Return every record below exactly.

====

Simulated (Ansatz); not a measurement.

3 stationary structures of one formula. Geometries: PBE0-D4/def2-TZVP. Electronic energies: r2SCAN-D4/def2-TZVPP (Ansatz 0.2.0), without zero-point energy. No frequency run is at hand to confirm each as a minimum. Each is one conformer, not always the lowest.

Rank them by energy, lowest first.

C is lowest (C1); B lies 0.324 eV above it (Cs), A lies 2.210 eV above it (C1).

====

[TASK SOLUTION]:
Simulated (Ansatz); not a measurement.

3 stationary structures of one formula. Geometries: PBE0-D4/def2-TZVP. Electronic energies: r2SCAN-D4/def2-TZVPP (Ansatz 0.2.0), without zero-point energy. No frequency run is at hand to confirm each as a minimum. Each is one conformer, not always the lowest.

Rank them by energy, lowest first.

C is lowest (C1); B lies 0.324 eV above it (Cs), A lies 2.210 eV above it (C1).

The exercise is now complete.